▶ **REQUIREMENT**
The data must be copied over exactly and in full.

▶ **EXCERPTED RECORDS**
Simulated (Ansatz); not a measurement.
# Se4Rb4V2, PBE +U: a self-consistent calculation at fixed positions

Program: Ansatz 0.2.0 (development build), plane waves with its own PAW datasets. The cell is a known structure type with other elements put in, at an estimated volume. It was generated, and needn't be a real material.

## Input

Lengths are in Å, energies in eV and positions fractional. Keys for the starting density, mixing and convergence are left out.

▶ **TASK OUTPUT**
Simulated (Ansatz); not a measurement.
# Se4Rb4V2, PBE +U: a self-consistent calculation at fixed positions

Program: Ansatz 0.2.0 (development build), plane waves with its own PAW datasets. The cell is a known structure type with other elements put in, at an estimated volume. It was generated, and needn't be a real material.

## Input

Lengths are in Å, energies in eV and positions fractional. Keys for the starting density, mixing and convergence are left out.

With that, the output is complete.